From the line with "Energies at zero" to the line with "A ferromagnetic start", retype every line exactly, including those two, and leave out the rest of the data below.

(Data under study Opens)

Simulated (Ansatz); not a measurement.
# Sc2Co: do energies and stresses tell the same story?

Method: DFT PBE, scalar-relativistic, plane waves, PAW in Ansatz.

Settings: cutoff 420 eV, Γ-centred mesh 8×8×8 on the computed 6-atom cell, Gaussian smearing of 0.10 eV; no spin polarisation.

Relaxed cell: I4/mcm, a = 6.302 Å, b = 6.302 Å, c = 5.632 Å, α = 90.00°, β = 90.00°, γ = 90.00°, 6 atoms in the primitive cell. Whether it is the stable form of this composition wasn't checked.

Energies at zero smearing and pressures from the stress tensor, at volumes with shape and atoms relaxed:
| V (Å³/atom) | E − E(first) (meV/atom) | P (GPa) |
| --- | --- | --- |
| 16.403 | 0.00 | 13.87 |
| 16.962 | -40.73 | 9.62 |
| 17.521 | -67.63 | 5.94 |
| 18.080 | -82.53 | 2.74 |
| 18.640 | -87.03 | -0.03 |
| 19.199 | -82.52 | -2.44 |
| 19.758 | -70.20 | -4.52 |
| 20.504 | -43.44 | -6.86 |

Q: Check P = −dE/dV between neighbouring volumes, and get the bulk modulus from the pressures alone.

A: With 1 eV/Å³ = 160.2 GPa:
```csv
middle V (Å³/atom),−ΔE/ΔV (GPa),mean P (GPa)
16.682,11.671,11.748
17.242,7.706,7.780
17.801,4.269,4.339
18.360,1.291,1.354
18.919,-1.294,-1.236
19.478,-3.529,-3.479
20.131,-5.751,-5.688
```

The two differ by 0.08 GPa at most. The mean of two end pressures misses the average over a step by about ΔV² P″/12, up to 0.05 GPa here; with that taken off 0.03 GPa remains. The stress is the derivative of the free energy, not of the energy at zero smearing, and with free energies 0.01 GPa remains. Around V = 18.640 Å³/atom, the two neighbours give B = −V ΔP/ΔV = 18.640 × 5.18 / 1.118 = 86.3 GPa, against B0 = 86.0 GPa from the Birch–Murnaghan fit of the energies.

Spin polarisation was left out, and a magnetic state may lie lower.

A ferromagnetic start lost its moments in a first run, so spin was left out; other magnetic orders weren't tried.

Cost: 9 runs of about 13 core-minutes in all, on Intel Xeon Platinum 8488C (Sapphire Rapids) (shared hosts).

(Data under study Closes)

_Your response_:
Energies at zero smearing and pressures from the stress tensor, at volumes with shape and atoms relaxed:
| V (Å³/atom) | E − E(first) (meV/atom) | P (GPa) |
| --- | --- | --- |
| 16.403 | 0.00 | 13.87 |
| 16.962 | -40.73 | 9.62 |
| 17.521 | -67.63 | 5.94 |
| 18.080 | -82.53 | 2.74 |
| 18.640 | -87.03 | -0.03 |
| 19.199 | -82.52 | -2.44 |
| 19.758 | -70.20 | -4.52 |
| 20.504 | -43.44 | -6.86 |

Q: Check P = −dE/dV between neighbouring volumes, and get the bulk modulus from the pressures alone.

A: With 1 eV/Å³ = 160.2 GPa:
```csv
middle V (Å³/atom),−ΔE/ΔV (GPa),mean P (GPa)
16.682,11.671,11.748
17.242,7.706,7.780
17.801,4.269,4.339
18.360,1.291,1.354
18.919,-1.294,-1.236
19.478,-3.529,-3.479
20.131,-5.751,-5.688
```

The two differ by 0.08 GPa at most. The mean of two end pressures misses the average over a step by about ΔV² P″/12, up to 0.05 GPa here; with that taken off 0.03 GPa remains. The stress is the derivative of the free energy, not of the energy at zero smearing, and with free energies 0.01 GPa remains. Around V = 18.640 Å³/atom, the two neighbours give B = −V ΔP/ΔV = 18.640 × 5.18 / 1.118 = 86.3 GPa, against B0 = 86.0 GPa from the Birch–Murnaghan fit of the energies.

Spin polarisation was left out, and a magnetic state may lie lower.

A ferromagnetic start lost its moments in a first run, so spin was left out; other magnetic orders weren't tried.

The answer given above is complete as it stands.